* **BRIEF**
Transcribe exactly the lines that begin the material and continue through the line containing "Starting moments were lost in some runs.". Leave out whatever follows.

* **RECORDS PROVIDED**
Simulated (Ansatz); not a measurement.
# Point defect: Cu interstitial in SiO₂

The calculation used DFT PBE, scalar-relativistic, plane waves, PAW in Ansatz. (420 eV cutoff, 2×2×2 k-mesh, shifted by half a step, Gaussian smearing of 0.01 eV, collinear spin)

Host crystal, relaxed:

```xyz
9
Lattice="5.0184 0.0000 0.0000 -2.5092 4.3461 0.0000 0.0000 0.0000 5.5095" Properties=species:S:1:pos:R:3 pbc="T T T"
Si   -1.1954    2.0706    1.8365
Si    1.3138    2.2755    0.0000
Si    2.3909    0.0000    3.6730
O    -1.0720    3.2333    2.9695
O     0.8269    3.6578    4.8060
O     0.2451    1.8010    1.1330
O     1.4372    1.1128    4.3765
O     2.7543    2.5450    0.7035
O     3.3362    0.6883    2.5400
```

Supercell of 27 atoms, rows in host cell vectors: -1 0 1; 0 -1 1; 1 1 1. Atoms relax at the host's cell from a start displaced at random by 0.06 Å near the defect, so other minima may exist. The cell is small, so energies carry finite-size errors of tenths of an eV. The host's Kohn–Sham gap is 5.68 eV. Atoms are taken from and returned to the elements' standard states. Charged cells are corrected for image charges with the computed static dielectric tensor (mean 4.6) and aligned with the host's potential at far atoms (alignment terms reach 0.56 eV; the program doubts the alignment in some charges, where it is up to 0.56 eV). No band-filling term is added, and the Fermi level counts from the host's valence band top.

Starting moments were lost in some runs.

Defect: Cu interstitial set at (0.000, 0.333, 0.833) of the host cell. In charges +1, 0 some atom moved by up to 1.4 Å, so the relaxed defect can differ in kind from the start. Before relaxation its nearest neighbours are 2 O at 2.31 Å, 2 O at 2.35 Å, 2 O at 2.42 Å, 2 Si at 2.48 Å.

* **WRITTEN REPLY**
Simulated (Ansatz); not a measurement.
# Point defect: Cu interstitial in SiO₂

The calculation used DFT PBE, scalar-relativistic, plane waves, PAW in Ansatz. (420 eV cutoff, 2×2×2 k-mesh, shifted by half a step, Gaussian smearing of 0.01 eV, collinear spin)

Host crystal, relaxed:

```xyz
9
Lattice="5.0184 0.0000 0.0000 -2.5092 4.3461 0.0000 0.0000 0.0000 5.5095" Properties=species:S:1:pos:R:3 pbc="T T T"
Si   -1.1954    2.0706    1.8365
Si    1.3138    2.2755    0.0000
Si    2.3909    0.0000    3.6730
O    -1.0720    3.2333    2.9695
O     0.8269    3.6578    4.8060
O     0.2451    1.8010    1.1330
O     1.4372    1.1128    4.3765
O     2.7543    2.5450    0.7035
O     3.3362    0.6883    2.5400
```

Supercell of 27 atoms, rows in host cell vectors: -1 0 1; 0 -1 1; 1 1 1. Atoms relax at the host's cell from a start displaced at random by 0.06 Å near the defect, so other minima may exist. The cell is small, so energies carry finite-size errors of tenths of an eV. The host's Kohn–Sham gap is 5.68 eV. Atoms are taken from and returned to the elements' standard states. Charged cells are corrected for image charges with the computed static dielectric tensor (mean 4.6) and aligned with the host's potential at far atoms (alignment terms reach 0.56 eV; the program doubts the alignment in some charges, where it is up to 0.56 eV). No band-filling term is added, and the Fermi level counts from the host's valence band top.

Starting moments were lost in some runs.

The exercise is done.